═════ STORED DATA

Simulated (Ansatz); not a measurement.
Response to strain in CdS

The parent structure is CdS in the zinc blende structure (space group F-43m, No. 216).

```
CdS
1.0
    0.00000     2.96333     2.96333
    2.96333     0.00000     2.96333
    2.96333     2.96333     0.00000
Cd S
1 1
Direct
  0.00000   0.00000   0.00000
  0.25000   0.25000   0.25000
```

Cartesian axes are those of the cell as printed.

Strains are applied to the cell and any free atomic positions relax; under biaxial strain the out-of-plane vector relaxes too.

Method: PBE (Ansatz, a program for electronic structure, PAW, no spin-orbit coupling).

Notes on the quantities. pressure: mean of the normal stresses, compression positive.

══════════

**WORK REQUEST**
Nothing but the lines from the top of the records down to the line with "Strains are applied" belongs in the answer; repeat them exactly.

**EXERCISE OUTPUT**
Simulated (Ansatz); not a measurement.
Response to strain in CdS

The parent structure is CdS in the zinc blende structure (space group F-43m, No. 216).

```
CdS
1.0
    0.00000     2.96333     2.96333
    2.96333     0.00000     2.96333
    2.96333     2.96333     0.00000
Cd S
1 1
Direct
  0.00000   0.00000   0.00000
  0.25000   0.25000   0.25000
```

Cartesian axes are those of the cell as printed.

Strains are applied to the cell and any free atomic positions relax; under biaxial strain the out-of-plane vector relaxes too.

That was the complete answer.